Entries provided:
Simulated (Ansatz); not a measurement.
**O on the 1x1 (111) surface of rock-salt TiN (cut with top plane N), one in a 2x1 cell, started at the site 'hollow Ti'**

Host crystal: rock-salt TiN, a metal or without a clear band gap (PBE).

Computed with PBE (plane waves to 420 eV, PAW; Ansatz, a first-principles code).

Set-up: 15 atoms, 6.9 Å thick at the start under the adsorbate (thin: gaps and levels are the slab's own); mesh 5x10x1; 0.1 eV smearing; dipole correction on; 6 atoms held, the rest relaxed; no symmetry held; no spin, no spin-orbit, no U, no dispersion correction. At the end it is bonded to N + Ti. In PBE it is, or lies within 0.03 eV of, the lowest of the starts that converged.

Activity: All records above must be printed again, exactly.

Task solution:
Simulated (Ansatz); not a measurement.
**O on the 1x1 (111) surface of rock-salt TiN (cut with top plane N), one in a 2x1 cell, started at the site 'hollow Ti'**

Host crystal: rock-salt TiN, a metal or without a clear band gap (PBE).

Computed with PBE (plane waves to 420 eV, PAW; Ansatz, a first-principles code).

Set-up: 15 atoms, 6.9 Å thick at the start under the adsorbate (thin: gaps and levels are the slab's own); mesh 5x10x1; 0.1 eV smearing; dipole correction on; 6 atoms held, the rest relaxed; no symmetry held; no spin, no spin-orbit, no U, no dispersion correction. At the end it is bonded to N + Ti. In PBE it is, or lies within 0.03 eV of, the lowest of the starts that converged.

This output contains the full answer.